▼▼▼
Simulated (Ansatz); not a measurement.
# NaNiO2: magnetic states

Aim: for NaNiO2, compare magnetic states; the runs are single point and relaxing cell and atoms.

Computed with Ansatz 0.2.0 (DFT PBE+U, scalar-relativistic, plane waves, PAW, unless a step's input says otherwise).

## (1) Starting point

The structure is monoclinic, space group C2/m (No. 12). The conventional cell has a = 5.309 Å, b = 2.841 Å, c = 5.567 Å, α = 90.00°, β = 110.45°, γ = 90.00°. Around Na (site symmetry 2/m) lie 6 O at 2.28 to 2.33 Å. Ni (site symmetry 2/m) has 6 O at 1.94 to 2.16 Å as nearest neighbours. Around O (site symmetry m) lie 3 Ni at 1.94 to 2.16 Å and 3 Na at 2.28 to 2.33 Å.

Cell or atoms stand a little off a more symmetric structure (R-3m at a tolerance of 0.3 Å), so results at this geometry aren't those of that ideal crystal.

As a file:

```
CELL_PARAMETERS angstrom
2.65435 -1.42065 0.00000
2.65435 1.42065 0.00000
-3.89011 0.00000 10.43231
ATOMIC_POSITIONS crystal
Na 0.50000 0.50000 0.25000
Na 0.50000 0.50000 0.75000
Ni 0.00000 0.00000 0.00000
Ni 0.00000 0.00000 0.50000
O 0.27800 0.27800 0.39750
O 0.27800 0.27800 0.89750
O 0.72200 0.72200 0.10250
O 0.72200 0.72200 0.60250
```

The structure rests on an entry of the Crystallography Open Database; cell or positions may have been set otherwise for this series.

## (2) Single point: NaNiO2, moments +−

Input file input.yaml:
▲▲▲

-- Task item --
Repeat only what lies between the first line of the data and the line containing "## (1) Starting point", both of those lines included, exactly as it stands.

-- Exercise solution --
Simulated (Ansatz); not a measurement.
# NaNiO2: magnetic states

Aim: for NaNiO2, compare magnetic states; the runs are single point and relaxing cell and atoms.

Computed with Ansatz 0.2.0 (DFT PBE+U, scalar-relativistic, plane waves, PAW, unless a step's input says otherwise).

## (1) Starting point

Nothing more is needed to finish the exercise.